Segment Start: DATA SHOWN
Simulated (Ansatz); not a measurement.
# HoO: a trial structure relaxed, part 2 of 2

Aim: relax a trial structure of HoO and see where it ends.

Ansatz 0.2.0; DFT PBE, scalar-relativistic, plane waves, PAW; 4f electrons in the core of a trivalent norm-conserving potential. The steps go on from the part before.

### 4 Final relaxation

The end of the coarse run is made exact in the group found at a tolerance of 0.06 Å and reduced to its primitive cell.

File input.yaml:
Segment End: DATA SHOWN

• _REQUIREMENT_: The data above is to be returned exactly, with nothing altered.

• _RESULT_:
Simulated (Ansatz); not a measurement.
# HoO: a trial structure relaxed, part 2 of 2

Aim: relax a trial structure of HoO and see where it ends.

Ansatz 0.2.0; DFT PBE, scalar-relativistic, plane waves, PAW; 4f electrons in the core of a trivalent norm-conserving potential. The steps go on from the part before.

### 4 Final relaxation

The end of the coarse run is made exact in the group found at a tolerance of 0.06 Å and reduced to its primitive cell.

File input.yaml:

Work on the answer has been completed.